■ MATERIAL PROVIDED ■
┌──

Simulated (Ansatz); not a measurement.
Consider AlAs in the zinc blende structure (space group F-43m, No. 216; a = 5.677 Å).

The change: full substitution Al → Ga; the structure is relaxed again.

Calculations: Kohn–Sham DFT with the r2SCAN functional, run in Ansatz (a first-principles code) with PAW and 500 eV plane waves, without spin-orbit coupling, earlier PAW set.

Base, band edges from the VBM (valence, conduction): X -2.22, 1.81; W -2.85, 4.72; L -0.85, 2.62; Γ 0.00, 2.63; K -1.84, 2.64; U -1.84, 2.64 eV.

└──

Go through the listing above and restate it word for word.

■ YOUR RESPONSE ■
Simulated (Ansatz); not a measurement.
Consider AlAs in the zinc blende structure (space group F-43m, No. 216; a = 5.677 Å).

The change: full substitution Al → Ga; the structure is relaxed again.

Calculations: Kohn–Sham DFT with the r2SCAN functional, run in Ansatz (a first-principles code) with PAW and 500 eV plane waves, without spin-orbit coupling, earlier PAW set.

Base, band edges from the VBM (valence, conduction): X -2.22, 1.81; W -2.85, 4.72; L -0.85, 2.62; Γ 0.00, 2.63; K -1.84, 2.64; U -1.84, 2.64 eV.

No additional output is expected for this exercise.